**Brief:** Would you print every entry exactly as it appears?

****

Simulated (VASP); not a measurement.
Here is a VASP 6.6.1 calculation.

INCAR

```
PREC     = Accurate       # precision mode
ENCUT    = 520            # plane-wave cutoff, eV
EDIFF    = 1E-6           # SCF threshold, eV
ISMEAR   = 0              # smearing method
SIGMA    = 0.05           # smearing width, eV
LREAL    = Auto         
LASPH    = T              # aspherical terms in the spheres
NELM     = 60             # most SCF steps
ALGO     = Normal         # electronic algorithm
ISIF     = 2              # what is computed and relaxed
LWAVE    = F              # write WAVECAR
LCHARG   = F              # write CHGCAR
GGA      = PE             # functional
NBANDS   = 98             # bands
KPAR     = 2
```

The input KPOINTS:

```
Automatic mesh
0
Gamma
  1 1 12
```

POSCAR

****

**Task solution:**
Simulated (VASP); not a measurement.
Here is a VASP 6.6.1 calculation.

INCAR

```
PREC     = Accurate       # precision mode
ENCUT    = 520            # plane-wave cutoff, eV
EDIFF    = 1E-6           # SCF threshold, eV
ISMEAR   = 0              # smearing method
SIGMA    = 0.05           # smearing width, eV
LREAL    = Auto         
LASPH    = T              # aspherical terms in the spheres
NELM     = 60             # most SCF steps
ALGO     = Normal         # electronic algorithm
ISIF     = 2              # what is computed and relaxed
LWAVE    = F              # write WAVECAR
LCHARG   = F              # write CHGCAR
GGA      = PE             # functional
NBANDS   = 98             # bands
KPAR     = 2
```

The input KPOINTS:

```
Automatic mesh
0
Gamma
  1 1 12
```

POSCAR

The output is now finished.